╭─ Entries shown

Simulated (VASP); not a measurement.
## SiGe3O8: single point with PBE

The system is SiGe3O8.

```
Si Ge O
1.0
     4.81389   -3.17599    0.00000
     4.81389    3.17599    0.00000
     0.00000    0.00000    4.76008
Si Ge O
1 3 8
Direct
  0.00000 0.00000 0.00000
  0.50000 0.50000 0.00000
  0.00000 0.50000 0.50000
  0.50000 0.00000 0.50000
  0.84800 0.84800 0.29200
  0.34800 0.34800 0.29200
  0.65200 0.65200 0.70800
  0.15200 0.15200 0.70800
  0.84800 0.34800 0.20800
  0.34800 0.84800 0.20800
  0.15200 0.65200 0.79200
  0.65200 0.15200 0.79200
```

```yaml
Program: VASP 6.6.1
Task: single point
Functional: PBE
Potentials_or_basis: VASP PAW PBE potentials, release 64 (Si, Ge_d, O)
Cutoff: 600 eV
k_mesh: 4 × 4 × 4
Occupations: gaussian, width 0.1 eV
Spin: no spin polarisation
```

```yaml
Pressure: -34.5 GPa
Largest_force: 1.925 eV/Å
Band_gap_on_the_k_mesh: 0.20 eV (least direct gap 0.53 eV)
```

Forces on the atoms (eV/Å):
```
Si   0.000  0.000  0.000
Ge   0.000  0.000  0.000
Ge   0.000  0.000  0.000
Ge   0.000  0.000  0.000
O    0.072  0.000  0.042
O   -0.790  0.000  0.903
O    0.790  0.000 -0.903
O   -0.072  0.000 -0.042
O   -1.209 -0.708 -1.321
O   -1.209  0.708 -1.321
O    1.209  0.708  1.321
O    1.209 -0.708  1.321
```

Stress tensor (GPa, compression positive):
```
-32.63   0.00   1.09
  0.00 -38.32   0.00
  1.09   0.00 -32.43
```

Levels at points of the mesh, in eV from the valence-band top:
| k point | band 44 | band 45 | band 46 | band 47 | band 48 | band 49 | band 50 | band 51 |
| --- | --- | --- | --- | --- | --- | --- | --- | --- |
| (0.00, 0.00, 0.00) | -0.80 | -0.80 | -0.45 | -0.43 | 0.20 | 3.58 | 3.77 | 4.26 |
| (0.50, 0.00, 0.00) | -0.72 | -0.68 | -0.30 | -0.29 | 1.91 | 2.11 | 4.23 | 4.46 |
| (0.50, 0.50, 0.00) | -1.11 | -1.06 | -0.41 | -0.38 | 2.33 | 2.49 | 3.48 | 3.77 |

╰─

Copy the lines of the data above exactly as written, beginning with the line containing "50 | band 51 |" and ending with the line containing "4.23 | 4.46 |", and leave out all other lines.

| k point | band 44 | band 45 | band 46 | band 47 | band 48 | band 49 | band 50 | band 51 |
| --- | --- | --- | --- | --- | --- | --- | --- | --- |
| (0.00, 0.00, 0.00) | -0.80 | -0.80 | -0.45 | -0.43 | 0.20 | 3.58 | 3.77 | 4.26 |
| (0.50, 0.00, 0.00) | -0.72 | -0.68 | -0.30 | -0.29 | 1.91 | 2.11 | 4.23 | 4.46 |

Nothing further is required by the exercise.